▶ _Excerpted data_

------------------------------------------------

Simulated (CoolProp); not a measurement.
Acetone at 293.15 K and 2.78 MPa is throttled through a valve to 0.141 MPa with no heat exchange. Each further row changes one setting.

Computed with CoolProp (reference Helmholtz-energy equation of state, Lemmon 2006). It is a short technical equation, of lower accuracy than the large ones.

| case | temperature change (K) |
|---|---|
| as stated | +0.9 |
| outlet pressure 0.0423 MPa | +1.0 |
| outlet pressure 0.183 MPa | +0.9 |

------------------------------------------------

▶ _Work task_
Each record is to be repeated word for word, with none skipped.

▶ _Reply_
Simulated (CoolProp); not a measurement.
Acetone at 293.15 K and 2.78 MPa is throttled through a valve to 0.141 MPa with no heat exchange. Each further row changes one setting.

Computed with CoolProp (reference Helmholtz-energy equation of state, Lemmon 2006). It is a short technical equation, of lower accuracy than the large ones.

| case | temperature change (K) |
|---|---|
| as stated | +0.9 |
| outlet pressure 0.0423 MPa | +1.0 |
| outlet pressure 0.183 MPa | +0.9 |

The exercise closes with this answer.